:: Exercise ::
Reproduce the records below exactly as they are written.

:: Excerpted records ::
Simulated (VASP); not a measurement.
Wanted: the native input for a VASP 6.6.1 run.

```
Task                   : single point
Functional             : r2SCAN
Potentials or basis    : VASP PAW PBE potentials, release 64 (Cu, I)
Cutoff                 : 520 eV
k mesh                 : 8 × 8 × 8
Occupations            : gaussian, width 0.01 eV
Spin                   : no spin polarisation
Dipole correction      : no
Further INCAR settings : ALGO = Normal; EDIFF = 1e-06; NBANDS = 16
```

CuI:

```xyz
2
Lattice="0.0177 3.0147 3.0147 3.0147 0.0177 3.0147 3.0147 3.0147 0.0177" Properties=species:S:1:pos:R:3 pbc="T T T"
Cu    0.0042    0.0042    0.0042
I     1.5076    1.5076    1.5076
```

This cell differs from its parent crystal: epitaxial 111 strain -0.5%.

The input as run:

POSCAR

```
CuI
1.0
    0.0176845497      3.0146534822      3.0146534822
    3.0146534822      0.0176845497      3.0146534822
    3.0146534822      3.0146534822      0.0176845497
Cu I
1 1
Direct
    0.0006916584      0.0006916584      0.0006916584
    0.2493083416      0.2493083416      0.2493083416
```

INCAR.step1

:: Response box ::
Simulated (VASP); not a measurement.
Wanted: the native input for a VASP 6.6.1 run.

```
Task                   : single point
Functional             : r2SCAN
Potentials or basis    : VASP PAW PBE potentials, release 64 (Cu, I)
Cutoff                 : 520 eV
k mesh                 : 8 × 8 × 8
Occupations            : gaussian, width 0.01 eV
Spin                   : no spin polarisation
Dipole correction      : no
Further INCAR settings : ALGO = Normal; EDIFF = 1e-06; NBANDS = 16
```

CuI:

```xyz
2
Lattice="0.0177 3.0147 3.0147 3.0147 0.0177 3.0147 3.0147 3.0147 0.0177" Properties=species:S:1:pos:R:3 pbc="T T T"
Cu    0.0042    0.0042    0.0042
I     1.5076    1.5076    1.5076
```

This cell differs from its parent crystal: epitaxial 111 strain -0.5%.

The input as run:

POSCAR

```
CuI
1.0
    0.0176845497      3.0146534822      3.0146534822
    3.0146534822      0.0176845497      3.0146534822
    3.0146534822      3.0146534822      0.0176845497
Cu I
1 1
Direct
    0.0006916584      0.0006916584      0.0006916584
    0.2493083416      0.2493083416      0.2493083416
```

INCAR.step1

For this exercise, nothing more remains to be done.